Requirement
The whole listing should be given back without any alteration.

Data
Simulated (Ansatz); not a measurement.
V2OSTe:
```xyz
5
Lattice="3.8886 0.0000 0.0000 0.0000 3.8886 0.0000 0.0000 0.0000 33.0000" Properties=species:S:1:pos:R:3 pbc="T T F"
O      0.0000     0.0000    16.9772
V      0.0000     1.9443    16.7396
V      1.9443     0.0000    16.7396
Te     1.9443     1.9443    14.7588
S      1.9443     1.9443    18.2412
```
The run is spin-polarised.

Task solution
Simulated (Ansatz); not a measurement.
V2OSTe:
```xyz
5
Lattice="3.8886 0.0000 0.0000 0.0000 3.8886 0.0000 0.0000 0.0000 33.0000" Properties=species:S:1:pos:R:3 pbc="T T F"
O      0.0000     0.0000    16.9772
V      0.0000     1.9443    16.7396
V      1.9443     0.0000    16.7396
Te     1.9443     1.9443    14.7588
S      1.9443     1.9443    18.2412
```
The run is spin-polarised.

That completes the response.